▸ Records provided
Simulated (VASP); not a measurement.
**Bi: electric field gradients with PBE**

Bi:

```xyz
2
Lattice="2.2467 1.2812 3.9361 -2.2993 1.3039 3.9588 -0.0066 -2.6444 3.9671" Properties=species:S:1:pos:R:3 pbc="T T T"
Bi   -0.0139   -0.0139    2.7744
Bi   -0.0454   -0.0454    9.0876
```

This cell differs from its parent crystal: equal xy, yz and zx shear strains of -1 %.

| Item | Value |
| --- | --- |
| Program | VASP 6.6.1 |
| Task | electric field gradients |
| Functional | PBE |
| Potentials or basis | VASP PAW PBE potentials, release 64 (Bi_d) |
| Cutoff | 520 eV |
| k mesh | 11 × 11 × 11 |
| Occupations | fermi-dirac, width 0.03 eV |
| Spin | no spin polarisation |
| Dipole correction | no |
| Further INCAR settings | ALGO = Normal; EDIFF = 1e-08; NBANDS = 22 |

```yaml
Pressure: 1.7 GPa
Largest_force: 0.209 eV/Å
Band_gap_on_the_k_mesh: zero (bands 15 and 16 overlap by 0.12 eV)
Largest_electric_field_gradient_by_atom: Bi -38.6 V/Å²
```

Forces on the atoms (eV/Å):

▸ Assigned task
In full and word for word, reproduce the data above.

▸ Exercise response
Simulated (VASP); not a measurement.
**Bi: electric field gradients with PBE**

Bi:

```xyz
2
Lattice="2.2467 1.2812 3.9361 -2.2993 1.3039 3.9588 -0.0066 -2.6444 3.9671" Properties=species:S:1:pos:R:3 pbc="T T T"
Bi   -0.0139   -0.0139    2.7744
Bi   -0.0454   -0.0454    9.0876
```

This cell differs from its parent crystal: equal xy, yz and zx shear strains of -1 %.

| Item | Value |
| --- | --- |
| Program | VASP 6.6.1 |
| Task | electric field gradients |
| Functional | PBE |
| Potentials or basis | VASP PAW PBE potentials, release 64 (Bi_d) |
| Cutoff | 520 eV |
| k mesh | 11 × 11 × 11 |
| Occupations | fermi-dirac, width 0.03 eV |
| Spin | no spin polarisation |
| Dipole correction | no |
| Further INCAR settings | ALGO = Normal; EDIFF = 1e-08; NBANDS = 22 |

```yaml
Pressure: 1.7 GPa
Largest_force: 0.209 eV/Å
Band_gap_on_the_k_mesh: zero (bands 15 and 16 overlap by 0.12 eV)
Largest_electric_field_gradient_by_atom: Bi -38.6 V/Å²
```

Forces on the atoms (eV/Å):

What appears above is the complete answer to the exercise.